Study material:
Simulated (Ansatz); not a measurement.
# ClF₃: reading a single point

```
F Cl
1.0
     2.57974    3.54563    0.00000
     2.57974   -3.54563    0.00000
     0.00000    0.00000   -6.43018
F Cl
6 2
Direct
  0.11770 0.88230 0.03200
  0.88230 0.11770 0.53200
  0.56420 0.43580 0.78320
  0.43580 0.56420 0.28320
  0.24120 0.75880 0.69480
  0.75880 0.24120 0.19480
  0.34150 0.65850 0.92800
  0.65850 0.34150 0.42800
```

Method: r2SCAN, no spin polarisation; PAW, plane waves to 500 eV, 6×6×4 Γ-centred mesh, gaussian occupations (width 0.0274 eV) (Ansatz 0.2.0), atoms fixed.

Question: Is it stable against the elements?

Work task: Every line above should be duplicated exactly as it stands.

Response box:
Simulated (Ansatz); not a measurement.
# ClF₃: reading a single point

```
F Cl
1.0
     2.57974    3.54563    0.00000
     2.57974   -3.54563    0.00000
     0.00000    0.00000   -6.43018
F Cl
6 2
Direct
  0.11770 0.88230 0.03200
  0.88230 0.11770 0.53200
  0.56420 0.43580 0.78320
  0.43580 0.56420 0.28320
  0.24120 0.75880 0.69480
  0.75880 0.24120 0.19480
  0.34150 0.65850 0.92800
  0.65850 0.34150 0.42800
```

Method: r2SCAN, no spin polarisation; PAW, plane waves to 500 eV, 6×6×4 Γ-centred mesh, gaussian occupations (width 0.0274 eV) (Ansatz 0.2.0), atoms fixed.

Question: Is it stable against the elements?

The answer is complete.